- Work instruction
Would you reproduce every line of the material exactly?

- Recorded information
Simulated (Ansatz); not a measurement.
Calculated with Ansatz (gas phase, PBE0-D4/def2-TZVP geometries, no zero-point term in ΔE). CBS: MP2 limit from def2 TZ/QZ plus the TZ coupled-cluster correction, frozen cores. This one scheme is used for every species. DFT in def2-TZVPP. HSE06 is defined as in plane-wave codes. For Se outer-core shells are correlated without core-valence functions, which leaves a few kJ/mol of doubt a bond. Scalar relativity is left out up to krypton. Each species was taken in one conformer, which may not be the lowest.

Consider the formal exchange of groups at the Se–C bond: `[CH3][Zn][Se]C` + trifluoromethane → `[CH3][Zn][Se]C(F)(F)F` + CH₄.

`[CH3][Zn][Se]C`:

- Answer space
Simulated (Ansatz); not a measurement.
Calculated with Ansatz (gas phase, PBE0-D4/def2-TZVP geometries, no zero-point term in ΔE). CBS: MP2 limit from def2 TZ/QZ plus the TZ coupled-cluster correction, frozen cores. This one scheme is used for every species. DFT in def2-TZVPP. HSE06 is defined as in plane-wave codes. For Se outer-core shells are correlated without core-valence functions, which leaves a few kJ/mol of doubt a bond. Scalar relativity is left out up to krypton. Each species was taken in one conformer, which may not be the lowest.

Consider the formal exchange of groups at the Se–C bond: `[CH3][Zn][Se]C` + trifluoromethane → `[CH3][Zn][Se]C(F)(F)F` + CH₄.

`[CH3][Zn][Se]C`:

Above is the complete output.